# Excerpted data:
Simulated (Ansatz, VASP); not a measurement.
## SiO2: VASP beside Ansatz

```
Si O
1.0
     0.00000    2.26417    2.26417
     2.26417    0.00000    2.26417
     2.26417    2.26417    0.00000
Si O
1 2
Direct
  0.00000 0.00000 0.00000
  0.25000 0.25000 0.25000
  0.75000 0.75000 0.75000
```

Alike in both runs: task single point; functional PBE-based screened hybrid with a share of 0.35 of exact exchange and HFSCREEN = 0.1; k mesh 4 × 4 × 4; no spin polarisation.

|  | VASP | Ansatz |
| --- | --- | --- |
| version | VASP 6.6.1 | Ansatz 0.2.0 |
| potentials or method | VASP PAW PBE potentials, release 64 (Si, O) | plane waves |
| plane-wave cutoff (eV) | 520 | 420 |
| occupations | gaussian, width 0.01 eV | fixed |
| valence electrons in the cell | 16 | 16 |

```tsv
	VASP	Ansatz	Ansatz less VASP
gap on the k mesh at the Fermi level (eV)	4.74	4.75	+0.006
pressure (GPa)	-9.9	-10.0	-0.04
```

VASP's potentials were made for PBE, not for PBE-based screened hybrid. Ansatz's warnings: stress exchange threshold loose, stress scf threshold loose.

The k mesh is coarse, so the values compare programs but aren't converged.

# Work item:
Write the material above out once more, exactly as it stands.

# Your solution:
Simulated (Ansatz, VASP); not a measurement.
## SiO2: VASP beside Ansatz

```
Si O
1.0
     0.00000    2.26417    2.26417
     2.26417    0.00000    2.26417
     2.26417    2.26417    0.00000
Si O
1 2
Direct
  0.00000 0.00000 0.00000
  0.25000 0.25000 0.25000
  0.75000 0.75000 0.75000
```

Alike in both runs: task single point; functional PBE-based screened hybrid with a share of 0.35 of exact exchange and HFSCREEN = 0.1; k mesh 4 × 4 × 4; no spin polarisation.

|  | VASP | Ansatz |
| --- | --- | --- |
| version | VASP 6.6.1 | Ansatz 0.2.0 |
| potentials or method | VASP PAW PBE potentials, release 64 (Si, O) | plane waves |
| plane-wave cutoff (eV) | 520 | 420 |
| occupations | gaussian, width 0.01 eV | fixed |
| valence electrons in the cell | 16 | 16 |

```tsv
	VASP	Ansatz	Ansatz less VASP
gap on the k mesh at the Fermi level (eV)	4.74	4.75	+0.006
pressure (GPa)	-9.9	-10.0	-0.04
```

VASP's potentials were made for PBE, not for PBE-based screened hybrid. Ansatz's warnings: stress exchange threshold loose, stress scf threshold loose.

The k mesh is coarse, so the values compare programs but aren't converged.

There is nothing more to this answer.